================

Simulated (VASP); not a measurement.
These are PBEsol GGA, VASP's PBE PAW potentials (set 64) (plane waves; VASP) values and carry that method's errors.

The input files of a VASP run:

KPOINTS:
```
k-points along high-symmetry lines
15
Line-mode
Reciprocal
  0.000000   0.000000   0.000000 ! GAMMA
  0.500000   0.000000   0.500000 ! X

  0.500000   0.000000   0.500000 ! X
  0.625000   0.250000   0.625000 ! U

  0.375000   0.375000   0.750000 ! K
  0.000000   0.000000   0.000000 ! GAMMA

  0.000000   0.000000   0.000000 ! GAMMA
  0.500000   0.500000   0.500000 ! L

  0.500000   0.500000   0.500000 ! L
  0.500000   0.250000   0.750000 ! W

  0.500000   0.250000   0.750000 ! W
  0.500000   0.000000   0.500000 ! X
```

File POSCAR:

================

● **Work task**
All entries are to be retyped with no difference from the original.

● **Your response**
Simulated (VASP); not a measurement.
These are PBEsol GGA, VASP's PBE PAW potentials (set 64) (plane waves; VASP) values and carry that method's errors.

The input files of a VASP run:

KPOINTS:
```
k-points along high-symmetry lines
15
Line-mode
Reciprocal
  0.000000   0.000000   0.000000 ! GAMMA
  0.500000   0.000000   0.500000 ! X

  0.500000   0.000000   0.500000 ! X
  0.625000   0.250000   0.625000 ! U

  0.375000   0.375000   0.750000 ! K
  0.000000   0.000000   0.000000 ! GAMMA

  0.000000   0.000000   0.000000 ! GAMMA
  0.500000   0.500000   0.500000 ! L

  0.500000   0.500000   0.500000 ! L
  0.500000   0.250000   0.750000 ! W

  0.500000   0.250000   0.750000 ! W
  0.500000   0.000000   0.500000 ! X
```

File POSCAR:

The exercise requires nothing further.